┏━━

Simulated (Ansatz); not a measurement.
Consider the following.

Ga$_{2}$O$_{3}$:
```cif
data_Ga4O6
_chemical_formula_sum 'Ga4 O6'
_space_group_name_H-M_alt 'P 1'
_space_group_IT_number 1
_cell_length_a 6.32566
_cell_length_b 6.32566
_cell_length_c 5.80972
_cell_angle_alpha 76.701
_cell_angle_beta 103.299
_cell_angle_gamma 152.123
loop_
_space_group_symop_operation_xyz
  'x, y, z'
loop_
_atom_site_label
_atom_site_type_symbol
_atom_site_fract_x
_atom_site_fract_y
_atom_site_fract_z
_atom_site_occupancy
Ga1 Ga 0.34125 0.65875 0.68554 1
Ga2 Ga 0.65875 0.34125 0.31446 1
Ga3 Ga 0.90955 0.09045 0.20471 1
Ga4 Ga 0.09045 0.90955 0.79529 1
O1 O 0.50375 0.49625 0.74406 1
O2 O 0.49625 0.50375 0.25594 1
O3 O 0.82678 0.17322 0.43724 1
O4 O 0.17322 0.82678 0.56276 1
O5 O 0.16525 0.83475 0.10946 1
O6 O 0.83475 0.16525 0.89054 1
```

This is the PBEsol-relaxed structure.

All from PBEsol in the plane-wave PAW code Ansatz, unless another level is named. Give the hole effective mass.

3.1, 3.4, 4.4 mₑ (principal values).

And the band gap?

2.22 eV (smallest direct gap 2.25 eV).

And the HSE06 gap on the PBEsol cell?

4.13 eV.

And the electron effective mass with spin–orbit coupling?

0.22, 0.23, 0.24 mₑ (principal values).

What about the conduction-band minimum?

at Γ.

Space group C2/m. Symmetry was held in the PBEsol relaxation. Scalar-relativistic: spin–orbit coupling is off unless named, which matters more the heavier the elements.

┗━━

→ **ACTIVITY**: What is needed is every line from the beginning of the data up to and including the line with "And the electron", given again word for word.

→ **WRITTEN REPLY**:
Simulated (Ansatz); not a measurement.
Consider the following.

Ga$_{2}$O$_{3}$:
```cif
data_Ga4O6
_chemical_formula_sum 'Ga4 O6'
_space_group_name_H-M_alt 'P 1'
_space_group_IT_number 1
_cell_length_a 6.32566
_cell_length_b 6.32566
_cell_length_c 5.80972
_cell_angle_alpha 76.701
_cell_angle_beta 103.299
_cell_angle_gamma 152.123
loop_
_space_group_symop_operation_xyz
  'x, y, z'
loop_
_atom_site_label
_atom_site_type_symbol
_atom_site_fract_x
_atom_site_fract_y
_atom_site_fract_z
_atom_site_occupancy
Ga1 Ga 0.34125 0.65875 0.68554 1
Ga2 Ga 0.65875 0.34125 0.31446 1
Ga3 Ga 0.90955 0.09045 0.20471 1
Ga4 Ga 0.09045 0.90955 0.79529 1
O1 O 0.50375 0.49625 0.74406 1
O2 O 0.49625 0.50375 0.25594 1
O3 O 0.82678 0.17322 0.43724 1
O4 O 0.17322 0.82678 0.56276 1
O5 O 0.16525 0.83475 0.10946 1
O6 O 0.83475 0.16525 0.89054 1
```

This is the PBEsol-relaxed structure.

All from PBEsol in the plane-wave PAW code Ansatz, unless another level is named. Give the hole effective mass.

3.1, 3.4, 4.4 mₑ (principal values).

And the band gap?

2.22 eV (smallest direct gap 2.25 eV).

And the HSE06 gap on the PBEsol cell?

4.13 eV.

And the electron effective mass with spin–orbit coupling?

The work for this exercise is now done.